WORK REQUEST:
Could you print every line from the first one of the records below through the line containing "Bond-angle distributions (per", with both included and nothing else?

RECORDED INFORMATION:
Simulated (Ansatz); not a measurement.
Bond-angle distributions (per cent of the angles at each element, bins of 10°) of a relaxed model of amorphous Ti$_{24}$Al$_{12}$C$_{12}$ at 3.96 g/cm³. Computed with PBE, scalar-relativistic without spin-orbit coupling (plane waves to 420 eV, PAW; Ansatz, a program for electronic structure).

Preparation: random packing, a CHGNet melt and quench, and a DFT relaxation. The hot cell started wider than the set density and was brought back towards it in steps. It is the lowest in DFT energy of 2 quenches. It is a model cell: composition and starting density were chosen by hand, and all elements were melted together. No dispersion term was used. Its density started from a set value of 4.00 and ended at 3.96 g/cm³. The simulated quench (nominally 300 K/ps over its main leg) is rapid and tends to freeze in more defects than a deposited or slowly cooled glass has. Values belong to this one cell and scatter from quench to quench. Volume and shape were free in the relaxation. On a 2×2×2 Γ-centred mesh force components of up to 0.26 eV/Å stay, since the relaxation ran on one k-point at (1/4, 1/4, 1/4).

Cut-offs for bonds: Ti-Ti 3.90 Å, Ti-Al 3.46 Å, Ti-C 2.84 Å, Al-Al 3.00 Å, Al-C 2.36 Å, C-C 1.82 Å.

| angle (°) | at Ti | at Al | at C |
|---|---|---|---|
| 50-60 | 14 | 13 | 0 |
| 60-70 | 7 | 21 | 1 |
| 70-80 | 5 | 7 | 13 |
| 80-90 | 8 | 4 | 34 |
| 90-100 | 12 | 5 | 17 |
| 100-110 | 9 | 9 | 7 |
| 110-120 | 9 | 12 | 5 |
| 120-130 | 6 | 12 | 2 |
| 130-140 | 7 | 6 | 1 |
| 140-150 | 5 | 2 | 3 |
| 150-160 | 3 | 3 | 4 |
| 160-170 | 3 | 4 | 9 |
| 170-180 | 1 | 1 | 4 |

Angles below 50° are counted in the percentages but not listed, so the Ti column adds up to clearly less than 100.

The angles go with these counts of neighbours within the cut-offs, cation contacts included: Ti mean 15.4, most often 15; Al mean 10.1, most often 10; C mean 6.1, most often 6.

ANSWER SECTION:
Simulated (Ansatz); not a measurement.
Bond-angle distributions (per cent of the angles at each element, bins of 10°) of a relaxed model of amorphous Ti$_{24}$Al$_{12}$C$_{12}$ at 3.96 g/cm³. Computed with PBE, scalar-relativistic without spin-orbit coupling (plane waves to 420 eV, PAW; Ansatz, a program for electronic structure).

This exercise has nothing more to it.